▶ _Activity_
Please set down every record exactly as it appears below.

(Provided data)
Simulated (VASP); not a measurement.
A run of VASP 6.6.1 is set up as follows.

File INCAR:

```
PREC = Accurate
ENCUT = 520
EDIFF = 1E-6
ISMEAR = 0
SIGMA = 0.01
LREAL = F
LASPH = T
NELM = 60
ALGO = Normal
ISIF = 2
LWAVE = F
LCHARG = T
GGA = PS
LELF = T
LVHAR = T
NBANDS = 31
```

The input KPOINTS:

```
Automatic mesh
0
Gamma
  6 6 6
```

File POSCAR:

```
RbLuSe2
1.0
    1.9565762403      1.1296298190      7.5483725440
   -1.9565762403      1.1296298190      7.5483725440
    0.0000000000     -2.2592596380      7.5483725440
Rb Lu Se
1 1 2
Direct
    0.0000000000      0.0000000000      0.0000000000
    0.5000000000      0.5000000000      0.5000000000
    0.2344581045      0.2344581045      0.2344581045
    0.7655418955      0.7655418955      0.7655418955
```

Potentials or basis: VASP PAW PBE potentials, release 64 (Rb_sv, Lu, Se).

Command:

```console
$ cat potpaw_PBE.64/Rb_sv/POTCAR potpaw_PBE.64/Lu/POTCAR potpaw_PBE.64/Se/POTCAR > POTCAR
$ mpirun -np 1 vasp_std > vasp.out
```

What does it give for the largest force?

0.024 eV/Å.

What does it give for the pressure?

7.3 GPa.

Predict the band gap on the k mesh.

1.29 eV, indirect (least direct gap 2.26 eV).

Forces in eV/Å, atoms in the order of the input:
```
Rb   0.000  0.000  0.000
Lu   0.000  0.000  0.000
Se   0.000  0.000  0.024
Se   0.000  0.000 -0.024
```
(End Provided data)

▶ _Answer space_
Simulated (VASP); not a measurement.
A run of VASP 6.6.1 is set up as follows.

File INCAR:

```
PREC = Accurate
ENCUT = 520
EDIFF = 1E-6
ISMEAR = 0
SIGMA = 0.01
LREAL = F
LASPH = T
NELM = 60
ALGO = Normal
ISIF = 2
LWAVE = F
LCHARG = T
GGA = PS
LELF = T
LVHAR = T
NBANDS = 31
```

The input KPOINTS:

```
Automatic mesh
0
Gamma
  6 6 6
```

File POSCAR:

```
RbLuSe2
1.0
    1.9565762403      1.1296298190      7.5483725440
   -1.9565762403      1.1296298190      7.5483725440
    0.0000000000     -2.2592596380      7.5483725440
Rb Lu Se
1 1 2
Direct
    0.0000000000      0.0000000000      0.0000000000
    0.5000000000      0.5000000000      0.5000000000
    0.2344581045      0.2344581045      0.2344581045
    0.7655418955      0.7655418955      0.7655418955
```

Potentials or basis: VASP PAW PBE potentials, release 64 (Rb_sv, Lu, Se).

Command:

```console
$ cat potpaw_PBE.64/Rb_sv/POTCAR potpaw_PBE.64/Lu/POTCAR potpaw_PBE.64/Se/POTCAR > POTCAR
$ mpirun -np 1 vasp_std > vasp.out
```

What does it give for the largest force?

0.024 eV/Å.

What does it give for the pressure?

7.3 GPa.

Predict the band gap on the k mesh.

1.29 eV, indirect (least direct gap 2.26 eV).

Forces in eV/Å, atoms in the order of the input:
```
Rb   0.000  0.000  0.000
Lu   0.000  0.000  0.000
Se   0.000  0.000  0.024
Se   0.000  0.000 -0.024
```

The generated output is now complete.